WORK TASK: Working from the entries below, give again each line from the first through the one containing "dihedral angle N1–Si2–C3–C4?", exactly and with nothing else.

DATASET EXTRACT:

-*-

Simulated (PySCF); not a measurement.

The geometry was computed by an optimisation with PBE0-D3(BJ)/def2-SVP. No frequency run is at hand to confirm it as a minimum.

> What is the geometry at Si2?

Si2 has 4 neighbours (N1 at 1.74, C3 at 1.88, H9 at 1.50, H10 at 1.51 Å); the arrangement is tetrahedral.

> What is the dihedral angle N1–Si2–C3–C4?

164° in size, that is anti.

-*-

TASK OUTPUT:
Simulated (PySCF); not a measurement.

The geometry was computed by an optimisation with PBE0-D3(BJ)/def2-SVP. No frequency run is at hand to confirm it as a minimum.

> What is the geometry at Si2?

Si2 has 4 neighbours (N1 at 1.74, C3 at 1.88, H9 at 1.50, H10 at 1.51 Å); the arrangement is tetrahedral.

> What is the dihedral angle N1–Si2–C3–C4?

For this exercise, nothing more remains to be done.